- _Work request_:
Each record that follows should be transcribed word for word.

** Opening Dataset content block **

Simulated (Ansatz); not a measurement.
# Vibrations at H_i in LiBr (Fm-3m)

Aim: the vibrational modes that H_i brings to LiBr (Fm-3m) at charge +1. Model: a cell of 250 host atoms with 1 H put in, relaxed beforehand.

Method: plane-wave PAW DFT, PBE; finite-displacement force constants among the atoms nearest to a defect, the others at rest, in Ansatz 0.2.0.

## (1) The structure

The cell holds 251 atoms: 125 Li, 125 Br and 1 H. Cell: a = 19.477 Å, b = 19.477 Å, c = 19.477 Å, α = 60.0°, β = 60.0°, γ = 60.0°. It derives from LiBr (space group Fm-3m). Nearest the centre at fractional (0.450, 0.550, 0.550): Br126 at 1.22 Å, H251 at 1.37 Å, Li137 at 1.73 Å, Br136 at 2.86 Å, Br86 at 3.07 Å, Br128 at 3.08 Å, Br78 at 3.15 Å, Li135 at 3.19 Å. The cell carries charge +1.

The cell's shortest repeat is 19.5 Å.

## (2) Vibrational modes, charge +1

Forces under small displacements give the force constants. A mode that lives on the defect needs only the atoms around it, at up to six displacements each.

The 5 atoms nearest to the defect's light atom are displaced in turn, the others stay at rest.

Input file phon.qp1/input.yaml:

** Closing Dataset content block **

- _Task result_:
Simulated (Ansatz); not a measurement.
# Vibrations at H_i in LiBr (Fm-3m)

Aim: the vibrational modes that H_i brings to LiBr (Fm-3m) at charge +1. Model: a cell of 250 host atoms with 1 H put in, relaxed beforehand.

Method: plane-wave PAW DFT, PBE; finite-displacement force constants among the atoms nearest to a defect, the others at rest, in Ansatz 0.2.0.

## (1) The structure

The cell holds 251 atoms: 125 Li, 125 Br and 1 H. Cell: a = 19.477 Å, b = 19.477 Å, c = 19.477 Å, α = 60.0°, β = 60.0°, γ = 60.0°. It derives from LiBr (space group Fm-3m). Nearest the centre at fractional (0.450, 0.550, 0.550): Br126 at 1.22 Å, H251 at 1.37 Å, Li137 at 1.73 Å, Br136 at 2.86 Å, Br86 at 3.07 Å, Br128 at 3.08 Å, Br78 at 3.15 Å, Li135 at 3.19 Å. The cell carries charge +1.

The cell's shortest repeat is 19.5 Å.

## (2) Vibrational modes, charge +1

Forces under small displacements give the force constants. A mode that lives on the defect needs only the atoms around it, at up to six displacements each.

The 5 atoms nearest to the defect's light atom are displaced in turn, the others stay at rest.

Input file phon.qp1/input.yaml:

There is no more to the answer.